= Task item =
From the line below that contains "Set up this" to the line that contains "correction | yes |", repeat every line exactly, both ends included, and nothing else.

Segment Start: Data records
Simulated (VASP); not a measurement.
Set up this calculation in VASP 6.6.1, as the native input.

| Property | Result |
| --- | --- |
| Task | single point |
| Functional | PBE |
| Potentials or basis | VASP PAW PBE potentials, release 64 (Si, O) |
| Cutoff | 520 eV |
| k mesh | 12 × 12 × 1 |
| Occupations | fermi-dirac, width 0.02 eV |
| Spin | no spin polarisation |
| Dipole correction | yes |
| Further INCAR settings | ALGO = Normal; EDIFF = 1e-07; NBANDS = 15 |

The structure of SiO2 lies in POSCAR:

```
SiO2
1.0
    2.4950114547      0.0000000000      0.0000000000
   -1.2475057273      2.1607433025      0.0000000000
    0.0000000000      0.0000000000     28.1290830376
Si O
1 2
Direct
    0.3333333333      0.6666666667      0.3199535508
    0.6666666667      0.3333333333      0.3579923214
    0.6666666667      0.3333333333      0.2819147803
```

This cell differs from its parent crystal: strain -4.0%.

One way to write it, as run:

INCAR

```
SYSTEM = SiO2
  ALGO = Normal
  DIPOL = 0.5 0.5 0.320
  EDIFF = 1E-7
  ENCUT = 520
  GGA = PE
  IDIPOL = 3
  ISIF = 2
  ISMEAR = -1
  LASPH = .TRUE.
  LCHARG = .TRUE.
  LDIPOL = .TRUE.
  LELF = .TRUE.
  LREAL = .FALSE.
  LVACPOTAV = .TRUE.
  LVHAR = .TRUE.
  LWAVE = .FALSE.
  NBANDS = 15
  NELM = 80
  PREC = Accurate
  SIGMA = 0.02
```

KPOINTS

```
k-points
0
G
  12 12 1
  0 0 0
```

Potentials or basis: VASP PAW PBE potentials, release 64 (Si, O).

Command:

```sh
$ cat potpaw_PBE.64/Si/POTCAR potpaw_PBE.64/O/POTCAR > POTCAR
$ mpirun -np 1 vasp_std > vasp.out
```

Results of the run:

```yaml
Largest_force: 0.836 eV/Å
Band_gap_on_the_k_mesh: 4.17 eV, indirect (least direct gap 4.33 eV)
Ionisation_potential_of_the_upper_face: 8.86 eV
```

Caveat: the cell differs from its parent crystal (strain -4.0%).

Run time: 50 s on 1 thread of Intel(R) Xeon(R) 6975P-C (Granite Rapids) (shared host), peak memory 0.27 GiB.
Segment End: Data records

= Answer space =
Set up this calculation in VASP 6.6.1, as the native input.

| Property | Result |
| --- | --- |
| Task | single point |
| Functional | PBE |
| Potentials or basis | VASP PAW PBE potentials, release 64 (Si, O) |
| Cutoff | 520 eV |
| k mesh | 12 × 12 × 1 |
| Occupations | fermi-dirac, width 0.02 eV |
| Spin | no spin polarisation |
| Dipole correction | yes |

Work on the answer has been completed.